## Extracted records
○ ○ ○ ○ ○ ○ ○

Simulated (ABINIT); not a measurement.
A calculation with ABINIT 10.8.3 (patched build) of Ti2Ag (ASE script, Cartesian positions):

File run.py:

○ ○ ○ ○ ○ ○ ○

## Requirement
To complete this exercise, set down every line above exactly once more.

## Answer section
Simulated (ABINIT); not a measurement.
A calculation with ABINIT 10.8.3 (patched build) of Ti2Ag (ASE script, Cartesian positions):

File run.py:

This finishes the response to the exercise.